Top of PROVIDED MATERIAL

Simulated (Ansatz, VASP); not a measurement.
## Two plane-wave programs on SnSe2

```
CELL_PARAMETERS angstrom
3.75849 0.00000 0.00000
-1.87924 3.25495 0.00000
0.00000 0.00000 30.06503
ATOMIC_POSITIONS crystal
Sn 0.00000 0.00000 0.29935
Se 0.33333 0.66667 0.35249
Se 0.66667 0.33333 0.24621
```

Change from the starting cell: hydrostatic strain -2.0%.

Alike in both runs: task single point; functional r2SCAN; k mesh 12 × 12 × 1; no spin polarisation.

Bottom of PROVIDED MATERIAL

**TASK ITEM:**
Word for word, retype each record.

**ANSWER AREA:**
Simulated (Ansatz, VASP); not a measurement.
## Two plane-wave programs on SnSe2

```
CELL_PARAMETERS angstrom
3.75849 0.00000 0.00000
-1.87924 3.25495 0.00000
0.00000 0.00000 30.06503
ATOMIC_POSITIONS crystal
Sn 0.00000 0.00000 0.29935
Se 0.33333 0.66667 0.35249
Se 0.66667 0.33333 0.24621
```

Change from the starting cell: hydrostatic strain -2.0%.

Alike in both runs: task single point; functional r2SCAN; k mesh 12 × 12 × 1; no spin polarisation.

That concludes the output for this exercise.